Produce an exact copy of all records below.

[Opening Given data section]
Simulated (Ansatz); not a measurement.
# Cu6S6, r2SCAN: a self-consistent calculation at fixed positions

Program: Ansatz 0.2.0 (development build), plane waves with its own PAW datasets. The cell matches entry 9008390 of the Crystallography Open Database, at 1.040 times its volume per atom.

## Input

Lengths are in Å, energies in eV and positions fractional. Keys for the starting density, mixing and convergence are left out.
[Closing Given data section]

## Solution
Simulated (Ansatz); not a measurement.
# Cu6S6, r2SCAN: a self-consistent calculation at fixed positions

Program: Ansatz 0.2.0 (development build), plane waves with its own PAW datasets. The cell matches entry 9008390 of the Crystallography Open Database, at 1.040 times its volume per atom.

## Input

Lengths are in Å, energies in eV and positions fractional. Keys for the starting density, mixing and convergence are left out.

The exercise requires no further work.